----------------

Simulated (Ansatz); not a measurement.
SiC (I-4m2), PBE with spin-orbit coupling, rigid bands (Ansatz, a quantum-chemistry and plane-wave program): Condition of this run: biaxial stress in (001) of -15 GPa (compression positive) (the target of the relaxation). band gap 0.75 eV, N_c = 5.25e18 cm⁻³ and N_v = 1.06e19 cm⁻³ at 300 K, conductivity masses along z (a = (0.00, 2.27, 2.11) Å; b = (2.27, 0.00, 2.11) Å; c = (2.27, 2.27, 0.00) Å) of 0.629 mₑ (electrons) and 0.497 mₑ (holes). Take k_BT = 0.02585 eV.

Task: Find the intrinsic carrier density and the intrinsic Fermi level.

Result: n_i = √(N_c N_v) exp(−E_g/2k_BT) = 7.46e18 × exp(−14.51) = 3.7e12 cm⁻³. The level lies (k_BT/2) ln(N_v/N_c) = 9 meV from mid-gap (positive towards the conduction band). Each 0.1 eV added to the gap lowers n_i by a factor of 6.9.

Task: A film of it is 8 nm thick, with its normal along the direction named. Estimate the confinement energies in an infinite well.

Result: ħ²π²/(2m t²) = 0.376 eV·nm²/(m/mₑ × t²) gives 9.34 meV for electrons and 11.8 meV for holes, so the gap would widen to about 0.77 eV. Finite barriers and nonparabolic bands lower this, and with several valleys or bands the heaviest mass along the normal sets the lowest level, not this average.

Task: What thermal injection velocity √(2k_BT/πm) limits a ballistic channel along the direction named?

----------------

_Task item_. Your task is to output the full set of records exactly as presented.

_Answer section_.
Simulated (Ansatz); not a measurement.
SiC (I-4m2), PBE with spin-orbit coupling, rigid bands (Ansatz, a quantum-chemistry and plane-wave program): Condition of this run: biaxial stress in (001) of -15 GPa (compression positive) (the target of the relaxation). band gap 0.75 eV, N_c = 5.25e18 cm⁻³ and N_v = 1.06e19 cm⁻³ at 300 K, conductivity masses along z (a = (0.00, 2.27, 2.11) Å; b = (2.27, 0.00, 2.11) Å; c = (2.27, 2.27, 0.00) Å) of 0.629 mₑ (electrons) and 0.497 mₑ (holes). Take k_BT = 0.02585 eV.

Task: Find the intrinsic carrier density and the intrinsic Fermi level.

Result: n_i = √(N_c N_v) exp(−E_g/2k_BT) = 7.46e18 × exp(−14.51) = 3.7e12 cm⁻³. The level lies (k_BT/2) ln(N_v/N_c) = 9 meV from mid-gap (positive towards the conduction band). Each 0.1 eV added to the gap lowers n_i by a factor of 6.9.

Task: A film of it is 8 nm thick, with its normal along the direction named. Estimate the confinement energies in an infinite well.

Result: ħ²π²/(2m t²) = 0.376 eV·nm²/(m/mₑ × t²) gives 9.34 meV for electrons and 11.8 meV for holes, so the gap would widen to about 0.77 eV. Finite barriers and nonparabolic bands lower this, and with several valleys or bands the heaviest mass along the normal sets the lowest level, not this average.

Task: What thermal injection velocity √(2k_BT/πm) limits a ballistic channel along the direction named?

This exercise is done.